*Brief*
Set down the entries below exactly as written.

——
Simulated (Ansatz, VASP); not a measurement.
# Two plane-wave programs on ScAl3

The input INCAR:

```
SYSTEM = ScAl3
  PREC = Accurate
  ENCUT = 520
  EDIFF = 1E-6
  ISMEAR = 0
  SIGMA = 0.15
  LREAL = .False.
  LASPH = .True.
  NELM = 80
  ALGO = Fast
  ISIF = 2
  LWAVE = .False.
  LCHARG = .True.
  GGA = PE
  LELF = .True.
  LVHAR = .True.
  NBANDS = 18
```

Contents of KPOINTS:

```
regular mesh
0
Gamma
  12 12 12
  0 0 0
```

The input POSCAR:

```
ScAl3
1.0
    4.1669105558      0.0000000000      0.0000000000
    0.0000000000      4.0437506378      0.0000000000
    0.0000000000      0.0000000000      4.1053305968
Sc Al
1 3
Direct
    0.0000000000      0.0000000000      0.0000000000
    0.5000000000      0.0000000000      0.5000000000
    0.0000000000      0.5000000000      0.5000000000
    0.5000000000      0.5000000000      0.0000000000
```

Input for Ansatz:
——

*Written response*
Simulated (Ansatz, VASP); not a measurement.
# Two plane-wave programs on ScAl3

The input INCAR:

```
SYSTEM = ScAl3
  PREC = Accurate
  ENCUT = 520
  EDIFF = 1E-6
  ISMEAR = 0
  SIGMA = 0.15
  LREAL = .False.
  LASPH = .True.
  NELM = 80
  ALGO = Fast
  ISIF = 2
  LWAVE = .False.
  LCHARG = .True.
  GGA = PE
  LELF = .True.
  LVHAR = .True.
  NBANDS = 18
```

Contents of KPOINTS:

```
regular mesh
0
Gamma
  12 12 12
  0 0 0
```

The input POSCAR:

```
ScAl3
1.0
    4.1669105558      0.0000000000      0.0000000000
    0.0000000000      4.0437506378      0.0000000000
    0.0000000000      0.0000000000      4.1053305968
Sc Al
1 3
Direct
    0.0000000000      0.0000000000      0.0000000000
    0.5000000000      0.0000000000      0.5000000000
    0.0000000000      0.5000000000      0.5000000000
    0.5000000000      0.5000000000      0.0000000000
```

Input for Ansatz:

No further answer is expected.